— WORK ITEM —
Could you print each of the records below exactly?

Start of INPUT DATA

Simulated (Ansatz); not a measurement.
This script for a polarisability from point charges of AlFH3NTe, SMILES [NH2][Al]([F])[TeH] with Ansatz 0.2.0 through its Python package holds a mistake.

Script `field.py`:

End of INPUT DATA

— ANSWER AREA —
Simulated (Ansatz); not a measurement.
This script for a polarisability from point charges of AlFH3NTe, SMILES [NH2][Al]([F])[TeH] with Ansatz 0.2.0 through its Python package holds a mistake.

Script `field.py`:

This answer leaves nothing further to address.